* _Assignment_
Your task is to set down the records below again, exactly.

+ + + +

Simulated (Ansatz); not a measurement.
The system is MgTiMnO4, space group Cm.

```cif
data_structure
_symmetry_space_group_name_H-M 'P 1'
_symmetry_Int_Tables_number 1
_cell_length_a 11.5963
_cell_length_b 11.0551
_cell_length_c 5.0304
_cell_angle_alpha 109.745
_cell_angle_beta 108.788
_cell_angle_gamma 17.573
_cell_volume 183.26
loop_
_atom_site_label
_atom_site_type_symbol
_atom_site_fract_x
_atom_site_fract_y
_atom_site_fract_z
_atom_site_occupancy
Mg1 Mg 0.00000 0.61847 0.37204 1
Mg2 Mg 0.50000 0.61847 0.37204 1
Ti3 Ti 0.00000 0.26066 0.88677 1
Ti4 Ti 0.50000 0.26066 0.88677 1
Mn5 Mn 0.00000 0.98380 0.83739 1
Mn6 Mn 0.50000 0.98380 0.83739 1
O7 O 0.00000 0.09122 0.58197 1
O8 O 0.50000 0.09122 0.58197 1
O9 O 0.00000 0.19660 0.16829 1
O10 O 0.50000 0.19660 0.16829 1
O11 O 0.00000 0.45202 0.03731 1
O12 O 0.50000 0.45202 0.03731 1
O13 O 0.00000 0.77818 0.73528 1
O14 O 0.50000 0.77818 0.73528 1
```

+ + + +

* _Task output_
Simulated (Ansatz); not a measurement.
The system is MgTiMnO4, space group Cm.

```cif
data_structure
_symmetry_space_group_name_H-M 'P 1'
_symmetry_Int_Tables_number 1
_cell_length_a 11.5963
_cell_length_b 11.0551
_cell_length_c 5.0304
_cell_angle_alpha 109.745
_cell_angle_beta 108.788
_cell_angle_gamma 17.573
_cell_volume 183.26
loop_
_atom_site_label
_atom_site_type_symbol
_atom_site_fract_x
_atom_site_fract_y
_atom_site_fract_z
_atom_site_occupancy
Mg1 Mg 0.00000 0.61847 0.37204 1
Mg2 Mg 0.50000 0.61847 0.37204 1
Ti3 Ti 0.00000 0.26066 0.88677 1
Ti4 Ti 0.50000 0.26066 0.88677 1
Mn5 Mn 0.00000 0.98380 0.83739 1
Mn6 Mn 0.50000 0.98380 0.83739 1
O7 O 0.00000 0.09122 0.58197 1
O8 O 0.50000 0.09122 0.58197 1
O9 O 0.00000 0.19660 0.16829 1
O10 O 0.50000 0.19660 0.16829 1
O11 O 0.00000 0.45202 0.03731 1
O12 O 0.50000 0.45202 0.03731 1
O13 O 0.00000 0.77818 0.73528 1
O14 O 0.50000 0.77818 0.73528 1
```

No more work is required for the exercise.